ACTIVITY> Without leaving out a single line, restate the entries below exactly.

___

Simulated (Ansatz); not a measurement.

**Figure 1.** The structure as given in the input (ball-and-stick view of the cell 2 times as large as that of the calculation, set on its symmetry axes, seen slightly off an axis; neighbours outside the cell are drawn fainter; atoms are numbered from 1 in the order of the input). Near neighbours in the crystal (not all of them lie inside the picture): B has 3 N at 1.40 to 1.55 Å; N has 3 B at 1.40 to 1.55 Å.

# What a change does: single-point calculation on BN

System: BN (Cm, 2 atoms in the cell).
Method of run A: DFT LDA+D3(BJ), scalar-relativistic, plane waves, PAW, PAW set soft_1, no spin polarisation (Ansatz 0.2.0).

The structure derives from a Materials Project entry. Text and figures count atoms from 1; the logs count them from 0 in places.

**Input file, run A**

___

EXERCISE RESULT>
Simulated (Ansatz); not a measurement.

**Figure 1.** The structure as given in the input (ball-and-stick view of the cell 2 times as large as that of the calculation, set on its symmetry axes, seen slightly off an axis; neighbours outside the cell are drawn fainter; atoms are numbered from 1 in the order of the input). Near neighbours in the crystal (not all of them lie inside the picture): B has 3 N at 1.40 to 1.55 Å; N has 3 B at 1.40 to 1.55 Å.

# What a change does: single-point calculation on BN

System: BN (Cm, 2 atoms in the cell).
Method of run A: DFT LDA+D3(BJ), scalar-relativistic, plane waves, PAW, PAW set soft_1, no spin polarisation (Ansatz 0.2.0).

The structure derives from a Materials Project entry. Text and figures count atoms from 1; the logs count them from 0 in places.

**Input file, run A**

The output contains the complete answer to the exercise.